-=-=-
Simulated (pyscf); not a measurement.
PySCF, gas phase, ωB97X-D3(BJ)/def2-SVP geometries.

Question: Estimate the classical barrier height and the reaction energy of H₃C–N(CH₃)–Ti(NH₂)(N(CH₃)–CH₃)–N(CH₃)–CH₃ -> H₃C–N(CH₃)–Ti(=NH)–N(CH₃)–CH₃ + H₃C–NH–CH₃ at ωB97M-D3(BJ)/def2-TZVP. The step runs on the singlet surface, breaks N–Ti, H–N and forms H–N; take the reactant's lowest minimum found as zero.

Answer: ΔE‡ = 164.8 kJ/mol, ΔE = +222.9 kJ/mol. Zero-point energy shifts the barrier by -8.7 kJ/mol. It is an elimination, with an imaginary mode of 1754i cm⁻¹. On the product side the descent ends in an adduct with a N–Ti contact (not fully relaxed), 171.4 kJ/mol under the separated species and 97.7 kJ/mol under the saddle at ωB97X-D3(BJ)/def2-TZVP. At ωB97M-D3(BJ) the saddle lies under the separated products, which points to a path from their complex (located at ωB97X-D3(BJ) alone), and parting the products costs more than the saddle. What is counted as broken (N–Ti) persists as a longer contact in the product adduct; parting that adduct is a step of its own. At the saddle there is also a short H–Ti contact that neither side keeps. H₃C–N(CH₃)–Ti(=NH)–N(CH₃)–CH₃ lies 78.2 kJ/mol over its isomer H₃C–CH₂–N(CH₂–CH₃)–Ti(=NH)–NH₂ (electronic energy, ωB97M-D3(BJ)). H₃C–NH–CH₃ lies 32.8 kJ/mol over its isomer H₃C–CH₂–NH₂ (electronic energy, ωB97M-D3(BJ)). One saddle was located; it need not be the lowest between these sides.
-=-=-

▶ [Required action]: Look at the material above and copy, word for word, its lines from the first through the one containing "Question: Estimate the".

▶ [Response box]:
Simulated (pyscf); not a measurement.
PySCF, gas phase, ωB97X-D3(BJ)/def2-SVP geometries.

Question: Estimate the classical barrier height and the reaction energy of H₃C–N(CH₃)–Ti(NH₂)(N(CH₃)–CH₃)–N(CH₃)–CH₃ -> H₃C–N(CH₃)–Ti(=NH)–N(CH₃)–CH₃ + H₃C–NH–CH₃ at ωB97M-D3(BJ)/def2-TZVP. The step runs on the singlet surface, breaks N–Ti, H–N and forms H–N; take the reactant's lowest minimum found as zero.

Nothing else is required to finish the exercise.